* [Activity]: Retype the records that come next, word for word.

* [Material provided]:
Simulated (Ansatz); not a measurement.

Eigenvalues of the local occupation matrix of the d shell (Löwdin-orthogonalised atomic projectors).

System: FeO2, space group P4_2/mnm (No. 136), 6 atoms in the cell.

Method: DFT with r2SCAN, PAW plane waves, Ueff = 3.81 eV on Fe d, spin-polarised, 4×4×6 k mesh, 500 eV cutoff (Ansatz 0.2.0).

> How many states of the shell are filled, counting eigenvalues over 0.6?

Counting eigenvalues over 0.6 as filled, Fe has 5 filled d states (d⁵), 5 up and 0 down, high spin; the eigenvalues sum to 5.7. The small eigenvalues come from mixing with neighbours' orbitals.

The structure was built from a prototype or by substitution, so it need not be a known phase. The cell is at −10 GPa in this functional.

* [Result]:
Simulated (Ansatz); not a measurement.

Eigenvalues of the local occupation matrix of the d shell (Löwdin-orthogonalised atomic projectors).

System: FeO2, space group P4_2/mnm (No. 136), 6 atoms in the cell.

Method: DFT with r2SCAN, PAW plane waves, Ueff = 3.81 eV on Fe d, spin-polarised, 4×4×6 k mesh, 500 eV cutoff (Ansatz 0.2.0).

> How many states of the shell are filled, counting eigenvalues over 0.6?

Counting eigenvalues over 0.6 as filled, Fe has 5 filled d states (d⁵), 5 up and 0 down, high spin; the eigenvalues sum to 5.7. The small eigenvalues come from mixing with neighbours' orbitals.

The structure was built from a prototype or by substitution, so it need not be a known phase. The cell is at −10 GPa in this functional.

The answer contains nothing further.